Assignment:
Repeat the records below exactly, beginning at the first line and finishing with the line that contains "Ansatz 0.2.0 |".

Record set:
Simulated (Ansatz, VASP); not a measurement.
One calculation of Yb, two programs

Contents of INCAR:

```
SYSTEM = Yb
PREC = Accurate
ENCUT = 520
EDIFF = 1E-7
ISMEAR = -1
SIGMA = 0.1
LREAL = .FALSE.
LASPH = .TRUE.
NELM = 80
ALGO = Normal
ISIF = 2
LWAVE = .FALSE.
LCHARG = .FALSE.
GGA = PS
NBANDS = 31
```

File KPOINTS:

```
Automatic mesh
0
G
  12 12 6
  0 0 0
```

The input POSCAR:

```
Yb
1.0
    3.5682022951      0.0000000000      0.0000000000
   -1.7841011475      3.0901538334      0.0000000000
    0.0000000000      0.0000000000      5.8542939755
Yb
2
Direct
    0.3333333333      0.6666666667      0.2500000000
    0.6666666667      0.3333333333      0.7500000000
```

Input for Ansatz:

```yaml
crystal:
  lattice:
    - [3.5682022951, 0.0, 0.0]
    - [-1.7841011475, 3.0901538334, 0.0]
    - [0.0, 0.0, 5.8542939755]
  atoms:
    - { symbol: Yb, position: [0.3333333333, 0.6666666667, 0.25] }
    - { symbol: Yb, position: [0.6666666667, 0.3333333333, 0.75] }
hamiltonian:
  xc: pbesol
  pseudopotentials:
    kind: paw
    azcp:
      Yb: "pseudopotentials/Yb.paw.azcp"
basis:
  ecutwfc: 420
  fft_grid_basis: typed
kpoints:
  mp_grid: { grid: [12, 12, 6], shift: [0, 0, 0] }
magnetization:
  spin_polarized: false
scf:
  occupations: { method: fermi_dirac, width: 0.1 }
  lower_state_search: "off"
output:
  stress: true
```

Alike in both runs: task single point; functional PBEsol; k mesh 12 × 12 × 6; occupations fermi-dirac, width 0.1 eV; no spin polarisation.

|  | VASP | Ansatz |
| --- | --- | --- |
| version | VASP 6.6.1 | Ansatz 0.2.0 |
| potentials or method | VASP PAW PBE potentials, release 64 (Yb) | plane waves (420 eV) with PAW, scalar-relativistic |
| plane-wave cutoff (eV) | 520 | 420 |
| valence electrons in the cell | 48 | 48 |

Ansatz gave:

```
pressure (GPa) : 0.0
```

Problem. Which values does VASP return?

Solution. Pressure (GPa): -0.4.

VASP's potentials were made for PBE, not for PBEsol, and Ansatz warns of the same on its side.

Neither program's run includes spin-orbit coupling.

Exercise result:
Simulated (Ansatz, VASP); not a measurement.
One calculation of Yb, two programs

Contents of INCAR:

```
SYSTEM = Yb
PREC = Accurate
ENCUT = 520
EDIFF = 1E-7
ISMEAR = -1
SIGMA = 0.1
LREAL = .FALSE.
LASPH = .TRUE.
NELM = 80
ALGO = Normal
ISIF = 2
LWAVE = .FALSE.
LCHARG = .FALSE.
GGA = PS
NBANDS = 31
```

File KPOINTS:

```
Automatic mesh
0
G
  12 12 6
  0 0 0
```

The input POSCAR:

```
Yb
1.0
    3.5682022951      0.0000000000      0.0000000000
   -1.7841011475      3.0901538334      0.0000000000
    0.0000000000      0.0000000000      5.8542939755
Yb
2
Direct
    0.3333333333      0.6666666667      0.2500000000
    0.6666666667      0.3333333333      0.7500000000
```

Input for Ansatz:

```yaml
crystal:
  lattice:
    - [3.5682022951, 0.0, 0.0]
    - [-1.7841011475, 3.0901538334, 0.0]
    - [0.0, 0.0, 5.8542939755]
  atoms:
    - { symbol: Yb, position: [0.3333333333, 0.6666666667, 0.25] }
    - { symbol: Yb, position: [0.6666666667, 0.3333333333, 0.75] }
hamiltonian:
  xc: pbesol
  pseudopotentials:
    kind: paw
    azcp:
      Yb: "pseudopotentials/Yb.paw.azcp"
basis:
  ecutwfc: 420
  fft_grid_basis: typed
kpoints:
  mp_grid: { grid: [12, 12, 6], shift: [0, 0, 0] }
magnetization:
  spin_polarized: false
scf:
  occupations: { method: fermi_dirac, width: 0.1 }
  lower_state_search: "off"
output:
  stress: true
```

Alike in both runs: task single point; functional PBEsol; k mesh 12 × 12 × 6; occupations fermi-dirac, width 0.1 eV; no spin polarisation.

|  | VASP | Ansatz |
| --- | --- | --- |
| version | VASP 6.6.1 | Ansatz 0.2.0 |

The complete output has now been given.